• [ASSIGNMENT]: Every line of the material below, from the top through the line with "POTCAR, in this", should be reproduced exactly.

##### MATERIAL SHOWN #####

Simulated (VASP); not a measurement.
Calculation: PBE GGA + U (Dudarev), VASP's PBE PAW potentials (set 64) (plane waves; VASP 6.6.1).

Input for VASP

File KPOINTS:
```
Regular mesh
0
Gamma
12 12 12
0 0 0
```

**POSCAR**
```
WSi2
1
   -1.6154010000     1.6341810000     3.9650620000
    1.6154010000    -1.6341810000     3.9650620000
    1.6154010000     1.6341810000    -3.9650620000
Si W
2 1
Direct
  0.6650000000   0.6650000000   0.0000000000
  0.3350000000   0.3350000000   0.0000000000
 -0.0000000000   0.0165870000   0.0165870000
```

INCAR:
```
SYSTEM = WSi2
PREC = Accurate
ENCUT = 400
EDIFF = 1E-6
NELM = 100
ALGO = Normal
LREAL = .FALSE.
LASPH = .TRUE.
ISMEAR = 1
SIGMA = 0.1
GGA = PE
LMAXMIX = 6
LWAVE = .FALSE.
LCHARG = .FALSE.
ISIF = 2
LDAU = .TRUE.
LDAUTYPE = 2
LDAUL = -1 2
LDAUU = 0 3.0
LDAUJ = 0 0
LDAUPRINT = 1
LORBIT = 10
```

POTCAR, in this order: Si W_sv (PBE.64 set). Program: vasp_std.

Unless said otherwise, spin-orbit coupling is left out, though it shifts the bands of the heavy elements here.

#####

• [RESPONSE]:
Simulated (VASP); not a measurement.
Calculation: PBE GGA + U (Dudarev), VASP's PBE PAW potentials (set 64) (plane waves; VASP 6.6.1).

Input for VASP

File KPOINTS:
```
Regular mesh
0
Gamma
12 12 12
0 0 0
```

**POSCAR**
```
WSi2
1
   -1.6154010000     1.6341810000     3.9650620000
    1.6154010000    -1.6341810000     3.9650620000
    1.6154010000     1.6341810000    -3.9650620000
Si W
2 1
Direct
  0.6650000000   0.6650000000   0.0000000000
  0.3350000000   0.3350000000   0.0000000000
 -0.0000000000   0.0165870000   0.0165870000
```

INCAR:
```
SYSTEM = WSi2
PREC = Accurate
ENCUT = 400
EDIFF = 1E-6
NELM = 100
ALGO = Normal
LREAL = .FALSE.
LASPH = .TRUE.
ISMEAR = 1
SIGMA = 0.1
GGA = PE
LMAXMIX = 6
LWAVE = .FALSE.
LCHARG = .FALSE.
ISIF = 2
LDAU = .TRUE.
LDAUTYPE = 2
LDAUL = -1 2
LDAUU = 0 3.0
LDAUJ = 0 0
LDAUPRINT = 1
LORBIT = 10
```

POTCAR, in this order: Si W_sv (PBE.64 set). Program: vasp_std.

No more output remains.